○ ○ ○ ○ ○

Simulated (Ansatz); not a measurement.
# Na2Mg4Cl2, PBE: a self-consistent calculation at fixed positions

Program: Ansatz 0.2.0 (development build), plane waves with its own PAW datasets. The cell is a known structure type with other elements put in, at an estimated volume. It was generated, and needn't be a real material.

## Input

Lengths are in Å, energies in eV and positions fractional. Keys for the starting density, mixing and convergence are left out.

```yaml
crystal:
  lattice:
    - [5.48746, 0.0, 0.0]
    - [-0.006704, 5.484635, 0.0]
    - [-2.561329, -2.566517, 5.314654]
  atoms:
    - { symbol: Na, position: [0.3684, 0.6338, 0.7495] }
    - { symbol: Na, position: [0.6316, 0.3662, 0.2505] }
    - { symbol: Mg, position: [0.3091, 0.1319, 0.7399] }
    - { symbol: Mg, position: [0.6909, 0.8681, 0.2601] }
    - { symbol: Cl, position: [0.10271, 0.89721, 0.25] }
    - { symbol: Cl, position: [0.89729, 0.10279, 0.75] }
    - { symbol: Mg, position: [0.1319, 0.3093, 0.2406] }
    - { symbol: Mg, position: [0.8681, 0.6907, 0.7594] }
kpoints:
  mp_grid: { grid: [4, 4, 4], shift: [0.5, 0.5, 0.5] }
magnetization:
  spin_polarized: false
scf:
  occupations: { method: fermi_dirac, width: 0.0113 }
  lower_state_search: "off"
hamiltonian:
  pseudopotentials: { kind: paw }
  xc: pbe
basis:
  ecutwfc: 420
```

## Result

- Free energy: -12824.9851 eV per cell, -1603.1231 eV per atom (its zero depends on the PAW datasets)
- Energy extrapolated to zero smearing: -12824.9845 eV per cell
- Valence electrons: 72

○ ○ ○ ○ ○

ACTIVITY: Exactly as they stand above, repeat all the records.

ANSWER BOX:
Simulated (Ansatz); not a measurement.
# Na2Mg4Cl2, PBE: a self-consistent calculation at fixed positions

Program: Ansatz 0.2.0 (development build), plane waves with its own PAW datasets. The cell is a known structure type with other elements put in, at an estimated volume. It was generated, and needn't be a real material.

## Input

Lengths are in Å, energies in eV and positions fractional. Keys for the starting density, mixing and convergence are left out.

```yaml
crystal:
  lattice:
    - [5.48746, 0.0, 0.0]
    - [-0.006704, 5.484635, 0.0]
    - [-2.561329, -2.566517, 5.314654]
  atoms:
    - { symbol: Na, position: [0.3684, 0.6338, 0.7495] }
    - { symbol: Na, position: [0.6316, 0.3662, 0.2505] }
    - { symbol: Mg, position: [0.3091, 0.1319, 0.7399] }
    - { symbol: Mg, position: [0.6909, 0.8681, 0.2601] }
    - { symbol: Cl, position: [0.10271, 0.89721, 0.25] }
    - { symbol: Cl, position: [0.89729, 0.10279, 0.75] }
    - { symbol: Mg, position: [0.1319, 0.3093, 0.2406] }
    - { symbol: Mg, position: [0.8681, 0.6907, 0.7594] }
kpoints:
  mp_grid: { grid: [4, 4, 4], shift: [0.5, 0.5, 0.5] }
magnetization:
  spin_polarized: false
scf:
  occupations: { method: fermi_dirac, width: 0.0113 }
  lower_state_search: "off"
hamiltonian:
  pseudopotentials: { kind: paw }
  xc: pbe
basis:
  ecutwfc: 420
```

## Result

- Free energy: -12824.9851 eV per cell, -1603.1231 eV per atom (its zero depends on the PAW datasets)
- Energy extrapolated to zero smearing: -12824.9845 eV per cell
- Valence electrons: 72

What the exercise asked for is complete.